» Brief
Every record below, from the first line to the last, is to be set down again exactly.

Segment Start: Records supplied

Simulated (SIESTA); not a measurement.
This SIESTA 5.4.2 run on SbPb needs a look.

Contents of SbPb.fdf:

Segment End: Records supplied

» Exercise answer
Simulated (SIESTA); not a measurement.
This SIESTA 5.4.2 run on SbPb needs a look.

Contents of SbPb.fdf:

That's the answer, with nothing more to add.